───── Record excerpts ─────
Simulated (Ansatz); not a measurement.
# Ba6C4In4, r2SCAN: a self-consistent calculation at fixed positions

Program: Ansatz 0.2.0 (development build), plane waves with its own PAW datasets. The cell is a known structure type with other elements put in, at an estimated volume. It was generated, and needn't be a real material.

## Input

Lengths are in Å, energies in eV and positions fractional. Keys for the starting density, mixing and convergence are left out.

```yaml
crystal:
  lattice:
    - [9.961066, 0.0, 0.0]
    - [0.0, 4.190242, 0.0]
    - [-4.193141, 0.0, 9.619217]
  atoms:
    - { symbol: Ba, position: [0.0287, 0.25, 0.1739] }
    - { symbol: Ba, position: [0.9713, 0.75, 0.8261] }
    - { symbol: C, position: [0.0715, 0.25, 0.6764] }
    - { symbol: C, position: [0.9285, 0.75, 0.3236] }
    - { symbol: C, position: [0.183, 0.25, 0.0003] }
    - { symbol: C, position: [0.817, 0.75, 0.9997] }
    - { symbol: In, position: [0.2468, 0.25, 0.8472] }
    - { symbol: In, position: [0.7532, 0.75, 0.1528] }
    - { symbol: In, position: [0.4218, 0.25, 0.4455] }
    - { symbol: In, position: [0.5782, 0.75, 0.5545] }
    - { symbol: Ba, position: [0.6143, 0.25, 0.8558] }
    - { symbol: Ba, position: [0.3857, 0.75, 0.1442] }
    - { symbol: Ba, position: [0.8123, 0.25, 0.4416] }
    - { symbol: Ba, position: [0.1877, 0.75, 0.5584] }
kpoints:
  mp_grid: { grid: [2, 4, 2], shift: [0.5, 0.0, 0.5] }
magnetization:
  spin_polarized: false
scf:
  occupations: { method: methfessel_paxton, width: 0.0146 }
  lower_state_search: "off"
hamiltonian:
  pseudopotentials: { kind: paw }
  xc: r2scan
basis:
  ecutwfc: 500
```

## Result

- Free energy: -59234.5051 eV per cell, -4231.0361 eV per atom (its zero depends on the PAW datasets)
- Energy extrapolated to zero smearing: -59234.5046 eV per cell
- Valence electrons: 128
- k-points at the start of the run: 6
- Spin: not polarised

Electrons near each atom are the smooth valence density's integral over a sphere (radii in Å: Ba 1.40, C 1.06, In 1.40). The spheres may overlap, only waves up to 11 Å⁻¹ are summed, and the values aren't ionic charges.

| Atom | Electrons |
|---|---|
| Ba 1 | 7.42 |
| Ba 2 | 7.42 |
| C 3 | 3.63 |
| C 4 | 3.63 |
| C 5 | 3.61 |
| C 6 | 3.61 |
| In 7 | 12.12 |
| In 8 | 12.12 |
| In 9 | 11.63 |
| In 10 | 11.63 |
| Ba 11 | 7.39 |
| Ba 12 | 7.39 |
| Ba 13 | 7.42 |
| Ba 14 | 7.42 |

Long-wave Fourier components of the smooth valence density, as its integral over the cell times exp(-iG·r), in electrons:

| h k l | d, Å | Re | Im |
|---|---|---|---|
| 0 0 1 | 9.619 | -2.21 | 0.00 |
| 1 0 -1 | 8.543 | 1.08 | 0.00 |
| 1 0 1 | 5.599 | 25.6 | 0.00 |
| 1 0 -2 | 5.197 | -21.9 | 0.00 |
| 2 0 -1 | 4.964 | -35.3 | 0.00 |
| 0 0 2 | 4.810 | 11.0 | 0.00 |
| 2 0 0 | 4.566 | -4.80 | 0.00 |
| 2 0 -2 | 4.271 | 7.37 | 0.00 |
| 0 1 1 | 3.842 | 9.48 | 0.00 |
─────

Work item: Would you please repeat exactly the lines above, starting at the line with "Atom | Electrons |" and stopping at the line with "14 | 7.42 |", both included?

Written answer:
| Atom | Electrons |
|---|---|
| Ba 1 | 7.42 |
| Ba 2 | 7.42 |
| C 3 | 3.63 |
| C 4 | 3.63 |
| C 5 | 3.61 |
| C 6 | 3.61 |
| In 7 | 12.12 |
| In 8 | 12.12 |
| In 9 | 11.63 |
| In 10 | 11.63 |
| Ba 11 | 7.39 |
| Ba 12 | 7.39 |
| Ba 13 | 7.42 |
| Ba 14 | 7.42 |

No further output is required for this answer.